* Data shown
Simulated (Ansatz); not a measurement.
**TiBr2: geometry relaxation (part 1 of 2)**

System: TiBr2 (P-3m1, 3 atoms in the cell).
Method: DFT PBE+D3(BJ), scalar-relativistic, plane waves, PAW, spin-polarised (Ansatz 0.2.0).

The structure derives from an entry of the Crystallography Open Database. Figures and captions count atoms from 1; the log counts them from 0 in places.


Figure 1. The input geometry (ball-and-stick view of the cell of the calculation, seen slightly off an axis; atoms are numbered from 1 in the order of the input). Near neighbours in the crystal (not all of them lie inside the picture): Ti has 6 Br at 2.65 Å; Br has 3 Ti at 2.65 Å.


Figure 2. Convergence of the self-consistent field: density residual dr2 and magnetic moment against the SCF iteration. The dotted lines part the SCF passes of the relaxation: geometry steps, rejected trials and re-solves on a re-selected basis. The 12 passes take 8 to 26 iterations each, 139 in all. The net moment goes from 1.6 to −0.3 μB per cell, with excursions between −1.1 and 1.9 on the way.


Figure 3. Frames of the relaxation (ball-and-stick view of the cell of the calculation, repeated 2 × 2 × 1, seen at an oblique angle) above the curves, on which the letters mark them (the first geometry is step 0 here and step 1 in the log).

* Activity
All that belongs in the answer is the lines from the start of the entries above through the line containing "Figure 1. The", each given exactly.

* Response
Simulated (Ansatz); not a measurement.
**TiBr2: geometry relaxation (part 1 of 2)**

System: TiBr2 (P-3m1, 3 atoms in the cell).
Method: DFT PBE+D3(BJ), scalar-relativistic, plane waves, PAW, spin-polarised (Ansatz 0.2.0).

The structure derives from an entry of the Crystallography Open Database. Figures and captions count atoms from 1; the log counts them from 0 in places.


Figure 1. The input geometry (ball-and-stick view of the cell of the calculation, seen slightly off an axis; atoms are numbered from 1 in the order of the input). Near neighbours in the crystal (not all of them lie inside the picture): Ti has 6 Br at 2.65 Å; Br has 3 Ti at 2.65 Å.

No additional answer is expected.